[Work instruction]
Transcribe every record without leaving anything out or changing a word.

[Extracted data]
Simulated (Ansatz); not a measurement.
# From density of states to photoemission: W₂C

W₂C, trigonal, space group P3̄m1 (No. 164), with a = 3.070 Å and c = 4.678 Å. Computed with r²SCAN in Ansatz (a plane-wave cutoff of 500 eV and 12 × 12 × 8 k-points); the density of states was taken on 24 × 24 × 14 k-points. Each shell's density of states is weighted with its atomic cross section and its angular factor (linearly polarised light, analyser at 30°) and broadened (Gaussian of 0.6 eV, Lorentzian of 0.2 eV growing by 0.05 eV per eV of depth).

[Task answer]
Simulated (Ansatz); not a measurement.
# From density of states to photoemission: W₂C

W₂C, trigonal, space group P3̄m1 (No. 164), with a = 3.070 Å and c = 4.678 Å. Computed with r²SCAN in Ansatz (a plane-wave cutoff of 500 eV and 12 × 12 × 8 k-points); the density of states was taken on 24 × 24 × 14 k-points. Each shell's density of states is weighted with its atomic cross section and its angular factor (linearly polarised light, analyser at 30°) and broadened (Gaussian of 0.6 eV, Lorentzian of 0.2 eV growing by 0.05 eV per eV of depth).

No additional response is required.